> [Work task]: Leave every entry as it is and write the data out in full.

Records provided below:

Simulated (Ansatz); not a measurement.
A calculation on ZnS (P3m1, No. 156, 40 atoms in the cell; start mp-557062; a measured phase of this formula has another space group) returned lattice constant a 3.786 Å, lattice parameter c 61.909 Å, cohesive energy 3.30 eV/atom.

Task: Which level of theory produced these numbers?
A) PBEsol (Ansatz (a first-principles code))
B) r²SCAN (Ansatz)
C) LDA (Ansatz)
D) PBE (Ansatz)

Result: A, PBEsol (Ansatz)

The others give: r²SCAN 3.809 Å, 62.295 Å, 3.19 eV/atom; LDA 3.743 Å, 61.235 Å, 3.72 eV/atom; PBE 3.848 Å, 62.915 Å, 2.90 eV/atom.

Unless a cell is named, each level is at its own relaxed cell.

End of Records provided.

> [Answer box]:
Simulated (Ansatz); not a measurement.
A calculation on ZnS (P3m1, No. 156, 40 atoms in the cell; start mp-557062; a measured phase of this formula has another space group) returned lattice constant a 3.786 Å, lattice parameter c 61.909 Å, cohesive energy 3.30 eV/atom.

Task: Which level of theory produced these numbers?
A) PBEsol (Ansatz (a first-principles code))
B) r²SCAN (Ansatz)
C) LDA (Ansatz)
D) PBE (Ansatz)

Result: A, PBEsol (Ansatz)

The others give: r²SCAN 3.809 Å, 62.295 Å, 3.19 eV/atom; LDA 3.743 Å, 61.235 Å, 3.72 eV/atom; PBE 3.848 Å, 62.915 Å, 2.90 eV/atom.

Unless a cell is named, each level is at its own relaxed cell.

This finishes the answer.